--- --- ---

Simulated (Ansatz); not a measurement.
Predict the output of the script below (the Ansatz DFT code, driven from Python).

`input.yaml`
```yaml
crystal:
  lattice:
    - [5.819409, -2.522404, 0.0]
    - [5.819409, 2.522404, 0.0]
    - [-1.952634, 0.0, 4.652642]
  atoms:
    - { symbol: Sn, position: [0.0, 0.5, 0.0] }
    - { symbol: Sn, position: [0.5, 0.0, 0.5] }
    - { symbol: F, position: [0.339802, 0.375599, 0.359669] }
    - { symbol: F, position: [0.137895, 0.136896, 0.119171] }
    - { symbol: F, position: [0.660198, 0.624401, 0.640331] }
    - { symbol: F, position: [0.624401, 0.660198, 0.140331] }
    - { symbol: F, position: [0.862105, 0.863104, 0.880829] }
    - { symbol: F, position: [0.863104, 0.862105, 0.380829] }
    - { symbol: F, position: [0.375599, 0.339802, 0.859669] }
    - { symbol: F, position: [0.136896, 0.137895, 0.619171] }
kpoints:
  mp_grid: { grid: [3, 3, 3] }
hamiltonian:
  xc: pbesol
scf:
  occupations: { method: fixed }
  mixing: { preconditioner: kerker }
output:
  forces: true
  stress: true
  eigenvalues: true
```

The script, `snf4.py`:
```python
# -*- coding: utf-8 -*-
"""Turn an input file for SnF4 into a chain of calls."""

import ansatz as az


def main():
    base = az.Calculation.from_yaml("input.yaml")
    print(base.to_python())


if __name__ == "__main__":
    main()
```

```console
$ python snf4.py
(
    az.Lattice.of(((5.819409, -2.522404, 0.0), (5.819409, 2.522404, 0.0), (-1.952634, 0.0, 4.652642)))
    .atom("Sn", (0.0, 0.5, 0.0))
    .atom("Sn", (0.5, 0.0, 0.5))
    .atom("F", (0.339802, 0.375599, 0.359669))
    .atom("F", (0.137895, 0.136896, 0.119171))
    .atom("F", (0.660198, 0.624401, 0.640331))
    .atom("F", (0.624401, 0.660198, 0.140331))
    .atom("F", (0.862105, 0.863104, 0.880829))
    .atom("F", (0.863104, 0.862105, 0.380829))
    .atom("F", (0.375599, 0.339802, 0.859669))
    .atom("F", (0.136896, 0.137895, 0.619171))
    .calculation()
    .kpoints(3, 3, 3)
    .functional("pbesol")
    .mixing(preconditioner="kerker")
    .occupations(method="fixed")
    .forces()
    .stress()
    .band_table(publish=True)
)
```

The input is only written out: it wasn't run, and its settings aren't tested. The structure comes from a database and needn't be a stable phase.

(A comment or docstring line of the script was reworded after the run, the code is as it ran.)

--- --- ---

WORK ITEM → Retype the records above from the very first line down to the line with "The input is", keeping both of those lines. Include nothing beyond them.

EXPECTED ANSWER →
Simulated (Ansatz); not a measurement.
Predict the output of the script below (the Ansatz DFT code, driven from Python).

`input.yaml`
```yaml
crystal:
  lattice:
    - [5.819409, -2.522404, 0.0]
    - [5.819409, 2.522404, 0.0]
    - [-1.952634, 0.0, 4.652642]
  atoms:
    - { symbol: Sn, position: [0.0, 0.5, 0.0] }
    - { symbol: Sn, position: [0.5, 0.0, 0.5] }
    - { symbol: F, position: [0.339802, 0.375599, 0.359669] }
    - { symbol: F, position: [0.137895, 0.136896, 0.119171] }
    - { symbol: F, position: [0.660198, 0.624401, 0.640331] }
    - { symbol: F, position: [0.624401, 0.660198, 0.140331] }
    - { symbol: F, position: [0.862105, 0.863104, 0.880829] }
    - { symbol: F, position: [0.863104, 0.862105, 0.380829] }
    - { symbol: F, position: [0.375599, 0.339802, 0.859669] }
    - { symbol: F, position: [0.136896, 0.137895, 0.619171] }
kpoints:
  mp_grid: { grid: [3, 3, 3] }
hamiltonian:
  xc: pbesol
scf:
  occupations: { method: fixed }
  mixing: { preconditioner: kerker }
output:
  forces: true
  stress: true
  eigenvalues: true
```

The script, `snf4.py`:
```python
# -*- coding: utf-8 -*-
"""Turn an input file for SnF4 into a chain of calls."""

import ansatz as az


def main():
    base = az.Calculation.from_yaml("input.yaml")
    print(base.to_python())


if __name__ == "__main__":
    main()
```

```console
$ python snf4.py
(
    az.Lattice.of(((5.819409, -2.522404, 0.0), (5.819409, 2.522404, 0.0), (-1.952634, 0.0, 4.652642)))
    .atom("Sn", (0.0, 0.5, 0.0))
    .atom("Sn", (0.5, 0.0, 0.5))
    .atom("F", (0.339802, 0.375599, 0.359669))
    .atom("F", (0.137895, 0.136896, 0.119171))
    .atom("F", (0.660198, 0.624401, 0.640331))
    .atom("F", (0.624401, 0.660198, 0.140331))
    .atom("F", (0.862105, 0.863104, 0.880829))
    .atom("F", (0.863104, 0.862105, 0.380829))
    .atom("F", (0.375599, 0.339802, 0.859669))
    .atom("F", (0.136896, 0.137895, 0.619171))
    .calculation()
    .kpoints(3, 3, 3)
    .functional("pbesol")
    .mixing(preconditioner="kerker")
    .occupations(method="fixed")
    .forces()
    .stress()
    .band_table(publish=True)
)
```

The input is only written out: it wasn't run, and its settings aren't tested. The structure comes from a database and needn't be a stable phase.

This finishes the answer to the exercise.